» Exercise
Please return the lines of the data below, word for word, from the first line through the line containing "32; ISIF = 3 |".

'''
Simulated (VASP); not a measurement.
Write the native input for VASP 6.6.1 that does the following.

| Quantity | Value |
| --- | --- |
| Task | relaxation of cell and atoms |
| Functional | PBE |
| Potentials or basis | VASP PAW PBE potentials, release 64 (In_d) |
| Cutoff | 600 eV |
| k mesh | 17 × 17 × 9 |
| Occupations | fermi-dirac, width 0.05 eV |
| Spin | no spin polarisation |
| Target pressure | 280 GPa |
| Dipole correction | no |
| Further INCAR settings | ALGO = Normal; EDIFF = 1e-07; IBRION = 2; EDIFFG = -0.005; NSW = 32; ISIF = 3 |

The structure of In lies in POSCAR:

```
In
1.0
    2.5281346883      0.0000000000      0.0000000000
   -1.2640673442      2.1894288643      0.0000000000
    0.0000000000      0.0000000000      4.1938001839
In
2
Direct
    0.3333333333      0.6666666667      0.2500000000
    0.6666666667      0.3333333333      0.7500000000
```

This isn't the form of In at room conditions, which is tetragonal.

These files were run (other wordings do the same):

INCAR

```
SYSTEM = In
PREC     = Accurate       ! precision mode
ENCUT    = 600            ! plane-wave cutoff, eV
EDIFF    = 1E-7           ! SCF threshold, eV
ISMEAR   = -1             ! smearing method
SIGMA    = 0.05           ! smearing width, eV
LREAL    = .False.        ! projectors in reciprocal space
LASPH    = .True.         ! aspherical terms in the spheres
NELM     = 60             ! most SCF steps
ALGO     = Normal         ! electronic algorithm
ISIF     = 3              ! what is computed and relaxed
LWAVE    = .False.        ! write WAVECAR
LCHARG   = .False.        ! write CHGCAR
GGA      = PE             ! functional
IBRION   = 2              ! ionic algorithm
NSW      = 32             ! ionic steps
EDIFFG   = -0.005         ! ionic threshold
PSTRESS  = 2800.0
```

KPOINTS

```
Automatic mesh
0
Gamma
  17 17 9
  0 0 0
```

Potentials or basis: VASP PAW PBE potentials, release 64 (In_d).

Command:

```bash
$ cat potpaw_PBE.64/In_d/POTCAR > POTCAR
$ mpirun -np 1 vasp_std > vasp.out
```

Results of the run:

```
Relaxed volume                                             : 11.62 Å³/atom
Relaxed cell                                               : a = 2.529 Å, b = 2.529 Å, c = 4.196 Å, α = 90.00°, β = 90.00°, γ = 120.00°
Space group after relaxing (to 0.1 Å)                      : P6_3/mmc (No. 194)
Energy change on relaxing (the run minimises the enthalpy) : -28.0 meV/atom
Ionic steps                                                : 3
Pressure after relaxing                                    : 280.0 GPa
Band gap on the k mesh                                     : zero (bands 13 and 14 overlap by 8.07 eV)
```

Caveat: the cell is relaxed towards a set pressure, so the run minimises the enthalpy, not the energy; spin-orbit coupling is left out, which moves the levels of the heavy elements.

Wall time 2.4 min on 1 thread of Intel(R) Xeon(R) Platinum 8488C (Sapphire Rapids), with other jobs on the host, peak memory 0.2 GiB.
'''

» Expected answer
Simulated (VASP); not a measurement.
Write the native input for VASP 6.6.1 that does the following.

| Quantity | Value |
| --- | --- |
| Task | relaxation of cell and atoms |
| Functional | PBE |
| Potentials or basis | VASP PAW PBE potentials, release 64 (In_d) |
| Cutoff | 600 eV |
| k mesh | 17 × 17 × 9 |
| Occupations | fermi-dirac, width 0.05 eV |
| Spin | no spin polarisation |
| Target pressure | 280 GPa |
| Dipole correction | no |
| Further INCAR settings | ALGO = Normal; EDIFF = 1e-07; IBRION = 2; EDIFFG = -0.005; NSW = 32; ISIF = 3 |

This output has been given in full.